**Brief**
Starting at the top of the entries, restate word for word each line up to and including the one with "Bond lengths: F1–Ge2".

>>>>>

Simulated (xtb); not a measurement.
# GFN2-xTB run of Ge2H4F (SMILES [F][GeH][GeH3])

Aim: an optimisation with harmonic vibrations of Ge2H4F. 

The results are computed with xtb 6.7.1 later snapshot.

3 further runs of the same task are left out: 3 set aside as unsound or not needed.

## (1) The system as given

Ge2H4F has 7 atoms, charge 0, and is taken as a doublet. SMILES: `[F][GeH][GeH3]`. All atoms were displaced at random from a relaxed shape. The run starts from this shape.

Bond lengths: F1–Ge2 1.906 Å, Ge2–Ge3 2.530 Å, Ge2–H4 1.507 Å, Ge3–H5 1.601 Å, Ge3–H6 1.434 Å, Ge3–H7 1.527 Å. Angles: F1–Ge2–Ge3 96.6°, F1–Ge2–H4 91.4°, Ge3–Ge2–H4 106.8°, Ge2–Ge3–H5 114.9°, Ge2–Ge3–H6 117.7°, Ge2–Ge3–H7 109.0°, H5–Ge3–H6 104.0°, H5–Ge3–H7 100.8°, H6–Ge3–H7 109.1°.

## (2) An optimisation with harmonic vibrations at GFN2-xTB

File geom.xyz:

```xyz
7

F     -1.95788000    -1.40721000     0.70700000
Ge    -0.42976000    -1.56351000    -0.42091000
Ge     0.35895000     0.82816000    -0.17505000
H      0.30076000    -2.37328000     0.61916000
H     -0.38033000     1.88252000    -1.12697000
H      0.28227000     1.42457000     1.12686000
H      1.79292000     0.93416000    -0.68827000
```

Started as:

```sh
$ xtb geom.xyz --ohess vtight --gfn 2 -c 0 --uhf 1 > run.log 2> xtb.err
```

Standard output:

<<<<<

**Task result**
Simulated (xtb); not a measurement.
# GFN2-xTB run of Ge2H4F (SMILES [F][GeH][GeH3])

Aim: an optimisation with harmonic vibrations of Ge2H4F. 

The results are computed with xtb 6.7.1 later snapshot.

3 further runs of the same task are left out: 3 set aside as unsound or not needed.

## (1) The system as given

Ge2H4F has 7 atoms, charge 0, and is taken as a doublet. SMILES: `[F][GeH][GeH3]`. All atoms were displaced at random from a relaxed shape. The run starts from this shape.

Bond lengths: F1–Ge2 1.906 Å, Ge2–Ge3 2.530 Å, Ge2–H4 1.507 Å, Ge3–H5 1.601 Å, Ge3–H6 1.434 Å, Ge3–H7 1.527 Å. Angles: F1–Ge2–Ge3 96.6°, F1–Ge2–H4 91.4°, Ge3–Ge2–H4 106.8°, Ge2–Ge3–H5 114.9°, Ge2–Ge3–H6 117.7°, Ge2–Ge3–H7 109.0°, H5–Ge3–H6 104.0°, H5–Ge3–H7 100.8°, H6–Ge3–H7 109.1°.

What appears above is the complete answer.